**Work order:**
Write out the whole listing word for word.

=== Data under study ===

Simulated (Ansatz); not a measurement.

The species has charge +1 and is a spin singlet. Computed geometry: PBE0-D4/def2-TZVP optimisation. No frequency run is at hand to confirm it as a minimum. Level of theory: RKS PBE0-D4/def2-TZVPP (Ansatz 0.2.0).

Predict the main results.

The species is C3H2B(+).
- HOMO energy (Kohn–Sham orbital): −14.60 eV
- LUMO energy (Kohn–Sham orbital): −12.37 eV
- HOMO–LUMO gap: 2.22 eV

===

**Answer box:**
Simulated (Ansatz); not a measurement.

The species has charge +1 and is a spin singlet. Computed geometry: PBE0-D4/def2-TZVP optimisation. No frequency run is at hand to confirm it as a minimum. Level of theory: RKS PBE0-D4/def2-TZVPP (Ansatz 0.2.0).

Predict the main results.

The species is C3H2B(+).
- HOMO energy (Kohn–Sham orbital): −14.60 eV
- LUMO energy (Kohn–Sham orbital): −12.37 eV
- HOMO–LUMO gap: 2.22 eV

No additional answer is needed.